=== Data to examine ===

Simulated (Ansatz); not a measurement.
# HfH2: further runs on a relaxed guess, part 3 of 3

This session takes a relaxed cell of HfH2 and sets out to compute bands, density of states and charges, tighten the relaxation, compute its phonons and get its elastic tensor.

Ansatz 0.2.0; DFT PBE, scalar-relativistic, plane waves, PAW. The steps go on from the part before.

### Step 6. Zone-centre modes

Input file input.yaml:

===

→ **Work instruction**
Your answer should be all of the records, transcribed exactly.

→ **Written answer**
Simulated (Ansatz); not a measurement.
# HfH2: further runs on a relaxed guess, part 3 of 3

This session takes a relaxed cell of HfH2 and sets out to compute bands, density of states and charges, tighten the relaxation, compute its phonons and get its elastic tensor.

Ansatz 0.2.0; DFT PBE, scalar-relativistic, plane waves, PAW. The steps go on from the part before.

### Step 6. Zone-centre modes

Input file input.yaml:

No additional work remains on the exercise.